_Excerpted records_
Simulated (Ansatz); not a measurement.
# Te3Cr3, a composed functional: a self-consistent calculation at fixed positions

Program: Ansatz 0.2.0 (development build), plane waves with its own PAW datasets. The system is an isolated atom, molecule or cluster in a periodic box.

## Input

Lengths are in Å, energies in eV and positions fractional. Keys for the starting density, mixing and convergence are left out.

_Work instruction_
Go through the records above and set each one down exactly, please.

_Result_
Simulated (Ansatz); not a measurement.
# Te3Cr3, a composed functional: a self-consistent calculation at fixed positions

Program: Ansatz 0.2.0 (development build), plane waves with its own PAW datasets. The system is an isolated atom, molecule or cluster in a periodic box.

## Input

Lengths are in Å, energies in eV and positions fractional. Keys for the starting density, mixing and convergence are left out.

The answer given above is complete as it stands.